• Record set:
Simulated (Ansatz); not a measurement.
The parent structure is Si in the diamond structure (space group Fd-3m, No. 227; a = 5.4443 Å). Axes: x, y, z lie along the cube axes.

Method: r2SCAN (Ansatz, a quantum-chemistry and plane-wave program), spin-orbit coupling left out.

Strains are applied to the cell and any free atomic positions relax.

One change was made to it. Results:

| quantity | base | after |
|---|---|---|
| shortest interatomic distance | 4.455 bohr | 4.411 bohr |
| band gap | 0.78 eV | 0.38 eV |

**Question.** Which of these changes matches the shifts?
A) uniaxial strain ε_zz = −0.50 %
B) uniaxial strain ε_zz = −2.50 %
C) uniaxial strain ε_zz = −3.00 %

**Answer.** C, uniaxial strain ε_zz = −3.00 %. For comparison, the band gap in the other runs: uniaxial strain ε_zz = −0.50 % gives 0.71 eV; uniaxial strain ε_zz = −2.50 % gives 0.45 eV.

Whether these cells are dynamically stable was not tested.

• Work request:
Among the entries above, find the line with "4.411 bohr |" and the line with "gives 0.45 eV."; give again exactly these two lines and all lines between them.

• Result:
| shortest interatomic distance | 4.455 bohr | 4.411 bohr |
| band gap | 0.78 eV | 0.38 eV |

**Question.** Which of these changes matches the shifts?
A) uniaxial strain ε_zz = −0.50 %
B) uniaxial strain ε_zz = −2.50 %
C) uniaxial strain ε_zz = −3.00 %

**Answer.** C, uniaxial strain ε_zz = −3.00 %. For comparison, the band gap in the other runs: uniaxial strain ε_zz = −0.50 % gives 0.71 eV; uniaxial strain ε_zz = −2.50 % gives 0.45 eV.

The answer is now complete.